# [INFORMATION SUPPLIED]
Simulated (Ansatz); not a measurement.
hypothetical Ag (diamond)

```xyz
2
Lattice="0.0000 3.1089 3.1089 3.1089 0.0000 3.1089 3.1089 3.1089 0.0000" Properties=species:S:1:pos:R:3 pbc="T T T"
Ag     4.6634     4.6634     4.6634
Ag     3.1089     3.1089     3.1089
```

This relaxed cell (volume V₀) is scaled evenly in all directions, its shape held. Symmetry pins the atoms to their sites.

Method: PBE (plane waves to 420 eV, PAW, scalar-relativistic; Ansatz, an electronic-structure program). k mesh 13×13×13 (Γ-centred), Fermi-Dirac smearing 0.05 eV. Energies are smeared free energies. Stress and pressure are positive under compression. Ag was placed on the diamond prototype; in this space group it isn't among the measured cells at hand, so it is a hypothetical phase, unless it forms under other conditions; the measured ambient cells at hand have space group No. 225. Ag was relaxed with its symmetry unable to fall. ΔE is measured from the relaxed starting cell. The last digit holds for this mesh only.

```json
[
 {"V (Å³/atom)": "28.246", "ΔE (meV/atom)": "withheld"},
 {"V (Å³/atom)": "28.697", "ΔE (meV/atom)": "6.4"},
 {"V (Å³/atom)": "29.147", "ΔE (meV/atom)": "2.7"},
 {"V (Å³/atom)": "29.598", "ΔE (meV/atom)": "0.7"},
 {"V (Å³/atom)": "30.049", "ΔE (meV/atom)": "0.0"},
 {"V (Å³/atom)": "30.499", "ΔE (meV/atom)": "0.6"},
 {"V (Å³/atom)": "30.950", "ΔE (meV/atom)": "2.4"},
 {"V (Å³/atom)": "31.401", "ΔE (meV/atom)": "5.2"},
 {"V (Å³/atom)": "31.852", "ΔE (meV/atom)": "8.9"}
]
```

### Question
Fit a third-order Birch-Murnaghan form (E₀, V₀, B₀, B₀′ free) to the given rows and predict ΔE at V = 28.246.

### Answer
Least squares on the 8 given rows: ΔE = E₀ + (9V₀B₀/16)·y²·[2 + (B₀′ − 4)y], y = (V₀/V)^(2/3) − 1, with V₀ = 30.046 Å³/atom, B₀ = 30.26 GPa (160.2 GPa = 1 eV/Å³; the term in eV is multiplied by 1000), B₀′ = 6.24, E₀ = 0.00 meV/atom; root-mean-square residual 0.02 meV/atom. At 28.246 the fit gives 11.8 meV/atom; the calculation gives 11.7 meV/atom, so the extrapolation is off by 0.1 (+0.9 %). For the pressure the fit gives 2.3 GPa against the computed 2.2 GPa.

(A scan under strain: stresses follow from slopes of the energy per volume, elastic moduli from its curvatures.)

# [ACTION ITEM]
From the listing above, repeat exactly the lines starting at the line that includes "hypothetical Ag (diamond)" and ending at the line that includes "This relaxed cell", with nothing outside that span.

# [EXERCISE OUTPUT]
hypothetical Ag (diamond)

```xyz
2
Lattice="0.0000 3.1089 3.1089 3.1089 0.0000 3.1089 3.1089 3.1089 0.0000" Properties=species:S:1:pos:R:3 pbc="T T T"
Ag     4.6634     4.6634     4.6634
Ag     3.1089     3.1089     3.1089
```

This relaxed cell (volume V₀) is scaled evenly in all directions, its shape held. Symmetry pins the atoms to their sites.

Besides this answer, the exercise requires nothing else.